(GIVEN RECORDS)

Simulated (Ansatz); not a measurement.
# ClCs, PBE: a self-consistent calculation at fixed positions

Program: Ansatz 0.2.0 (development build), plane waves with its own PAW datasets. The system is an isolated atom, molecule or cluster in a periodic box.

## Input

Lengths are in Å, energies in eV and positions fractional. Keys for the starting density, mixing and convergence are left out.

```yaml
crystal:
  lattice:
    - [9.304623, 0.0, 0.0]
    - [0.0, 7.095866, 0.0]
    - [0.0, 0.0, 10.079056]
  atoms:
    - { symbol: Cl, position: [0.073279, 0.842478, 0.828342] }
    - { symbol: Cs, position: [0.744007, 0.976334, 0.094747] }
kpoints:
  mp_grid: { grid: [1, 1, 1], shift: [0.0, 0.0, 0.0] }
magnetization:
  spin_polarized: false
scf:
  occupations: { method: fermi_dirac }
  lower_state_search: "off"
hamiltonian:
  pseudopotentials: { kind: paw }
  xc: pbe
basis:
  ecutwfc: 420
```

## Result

(End GIVEN RECORDS)

_TASK ITEM_.
Stopping at the line containing "Program: Ansatz 0.2.0", please repeat exactly every line from the very start of the entries, that line included, and nothing more.

_EXERCISE OUTPUT_.
Simulated (Ansatz); not a measurement.
# ClCs, PBE: a self-consistent calculation at fixed positions

Program: Ansatz 0.2.0 (development build), plane waves with its own PAW datasets. The system is an isolated atom, molecule or cluster in a periodic box.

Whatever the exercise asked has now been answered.